╭─ Dataset records

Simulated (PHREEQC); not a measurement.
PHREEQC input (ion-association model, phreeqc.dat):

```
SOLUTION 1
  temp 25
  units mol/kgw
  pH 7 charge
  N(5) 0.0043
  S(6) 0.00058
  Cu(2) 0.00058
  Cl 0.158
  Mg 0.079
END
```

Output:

╰─

Action item
Line by line, copy the records exactly.

Task response
Simulated (PHREEQC); not a measurement.
PHREEQC input (ion-association model, phreeqc.dat):

```
SOLUTION 1
  temp 25
  units mol/kgw
  pH 7 charge
  N(5) 0.0043
  S(6) 0.00058
  Cu(2) 0.00058
  Cl 0.158
  Mg 0.079
END
```

Output:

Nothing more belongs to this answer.